RECORDED DATA |
◇ ◇ ◇ ◇ ◇

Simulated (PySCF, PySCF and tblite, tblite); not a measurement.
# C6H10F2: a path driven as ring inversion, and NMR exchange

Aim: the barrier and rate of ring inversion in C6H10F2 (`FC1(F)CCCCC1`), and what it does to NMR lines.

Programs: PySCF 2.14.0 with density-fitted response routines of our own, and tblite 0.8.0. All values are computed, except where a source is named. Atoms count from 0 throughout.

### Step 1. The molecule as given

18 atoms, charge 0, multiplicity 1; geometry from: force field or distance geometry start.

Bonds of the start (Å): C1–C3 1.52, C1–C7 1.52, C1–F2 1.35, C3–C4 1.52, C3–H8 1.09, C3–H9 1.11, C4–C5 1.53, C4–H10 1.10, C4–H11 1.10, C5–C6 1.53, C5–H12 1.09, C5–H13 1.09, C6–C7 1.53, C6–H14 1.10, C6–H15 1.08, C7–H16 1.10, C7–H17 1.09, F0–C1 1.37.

◇ ◇ ◇ ◇ ◇

ASSIGNMENT |
A word-for-word copy of the lines above from the one with "Programs: PySCF 2.14.0" through the one with "18 atoms, charge", inclusive, is the only output wanted.

EXERCISE RESPONSE |
Programs: PySCF 2.14.0 with density-fitted response routines of our own, and tblite 0.8.0. All values are computed, except where a source is named. Atoms count from 0 throughout.

### Step 1. The molecule as given

18 atoms, charge 0, multiplicity 1; geometry from: force field or distance geometry start.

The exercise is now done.